Required action: Transcribe every record without leaving anything out or changing a word.

··········

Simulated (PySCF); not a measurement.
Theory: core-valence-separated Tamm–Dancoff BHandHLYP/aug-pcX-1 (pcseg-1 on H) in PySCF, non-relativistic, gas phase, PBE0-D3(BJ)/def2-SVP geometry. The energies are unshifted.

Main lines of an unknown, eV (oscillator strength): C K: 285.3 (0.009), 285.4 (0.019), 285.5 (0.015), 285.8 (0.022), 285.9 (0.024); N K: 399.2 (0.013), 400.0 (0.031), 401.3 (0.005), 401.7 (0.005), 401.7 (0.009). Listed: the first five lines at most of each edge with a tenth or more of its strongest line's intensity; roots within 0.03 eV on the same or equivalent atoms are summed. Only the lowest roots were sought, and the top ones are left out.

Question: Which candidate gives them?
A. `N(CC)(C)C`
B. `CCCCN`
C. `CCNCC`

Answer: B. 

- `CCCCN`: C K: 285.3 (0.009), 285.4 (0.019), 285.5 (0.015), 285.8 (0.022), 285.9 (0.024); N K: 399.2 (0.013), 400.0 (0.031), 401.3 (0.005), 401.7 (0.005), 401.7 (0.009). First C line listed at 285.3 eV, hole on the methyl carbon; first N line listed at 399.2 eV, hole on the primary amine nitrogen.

··········

Answer area:
Simulated (PySCF); not a measurement.
Theory: core-valence-separated Tamm–Dancoff BHandHLYP/aug-pcX-1 (pcseg-1 on H) in PySCF, non-relativistic, gas phase, PBE0-D3(BJ)/def2-SVP geometry. The energies are unshifted.

Main lines of an unknown, eV (oscillator strength): C K: 285.3 (0.009), 285.4 (0.019), 285.5 (0.015), 285.8 (0.022), 285.9 (0.024); N K: 399.2 (0.013), 400.0 (0.031), 401.3 (0.005), 401.7 (0.005), 401.7 (0.009). Listed: the first five lines at most of each edge with a tenth or more of its strongest line's intensity; roots within 0.03 eV on the same or equivalent atoms are summed. Only the lowest roots were sought, and the top ones are left out.

Question: Which candidate gives them?
A. `N(CC)(C)C`
B. `CCCCN`
C. `CCNCC`

Answer: B. 

- `CCCCN`: C K: 285.3 (0.009), 285.4 (0.019), 285.5 (0.015), 285.8 (0.022), 285.9 (0.024); N K: 399.2 (0.013), 400.0 (0.031), 401.3 (0.005), 401.7 (0.005), 401.7 (0.009). First C line listed at 285.3 eV, hole on the methyl carbon; first N line listed at 399.2 eV, hole on the primary amine nitrogen.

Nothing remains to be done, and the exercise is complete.